● Source data
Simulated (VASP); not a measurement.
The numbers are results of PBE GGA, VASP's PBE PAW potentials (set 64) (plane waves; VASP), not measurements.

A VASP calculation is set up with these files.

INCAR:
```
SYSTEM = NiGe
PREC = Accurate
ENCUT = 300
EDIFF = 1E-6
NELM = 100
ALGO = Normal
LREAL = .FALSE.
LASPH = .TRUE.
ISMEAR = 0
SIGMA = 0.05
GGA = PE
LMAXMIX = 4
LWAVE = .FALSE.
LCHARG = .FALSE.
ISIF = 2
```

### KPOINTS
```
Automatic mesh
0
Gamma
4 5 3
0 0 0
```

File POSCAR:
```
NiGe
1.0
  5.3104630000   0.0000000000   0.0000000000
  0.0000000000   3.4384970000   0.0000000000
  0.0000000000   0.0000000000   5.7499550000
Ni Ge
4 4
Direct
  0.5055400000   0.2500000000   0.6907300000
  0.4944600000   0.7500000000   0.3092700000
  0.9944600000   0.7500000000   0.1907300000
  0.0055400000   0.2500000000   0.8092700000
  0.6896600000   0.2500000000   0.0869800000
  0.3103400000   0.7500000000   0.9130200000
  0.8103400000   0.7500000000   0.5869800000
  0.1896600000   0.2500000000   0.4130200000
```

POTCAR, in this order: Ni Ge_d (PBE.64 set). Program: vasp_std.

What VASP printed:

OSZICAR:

● Action item
Would you be able to transcribe every line of the data exactly?

● Exercise result
Simulated (VASP); not a measurement.
The numbers are results of PBE GGA, VASP's PBE PAW potentials (set 64) (plane waves; VASP), not measurements.

A VASP calculation is set up with these files.

INCAR:
```
SYSTEM = NiGe
PREC = Accurate
ENCUT = 300
EDIFF = 1E-6
NELM = 100
ALGO = Normal
LREAL = .FALSE.
LASPH = .TRUE.
ISMEAR = 0
SIGMA = 0.05
GGA = PE
LMAXMIX = 4
LWAVE = .FALSE.
LCHARG = .FALSE.
ISIF = 2
```

### KPOINTS
```
Automatic mesh
0
Gamma
4 5 3
0 0 0
```

File POSCAR:
```
NiGe
1.0
  5.3104630000   0.0000000000   0.0000000000
  0.0000000000   3.4384970000   0.0000000000
  0.0000000000   0.0000000000   5.7499550000
Ni Ge
4 4
Direct
  0.5055400000   0.2500000000   0.6907300000
  0.4944600000   0.7500000000   0.3092700000
  0.9944600000   0.7500000000   0.1907300000
  0.0055400000   0.2500000000   0.8092700000
  0.6896600000   0.2500000000   0.0869800000
  0.3103400000   0.7500000000   0.9130200000
  0.8103400000   0.7500000000   0.5869800000
  0.1896600000   0.2500000000   0.4130200000
```

POTCAR, in this order: Ni Ge_d (PBE.64 set). Program: vasp_std.

What VASP printed:

OSZICAR:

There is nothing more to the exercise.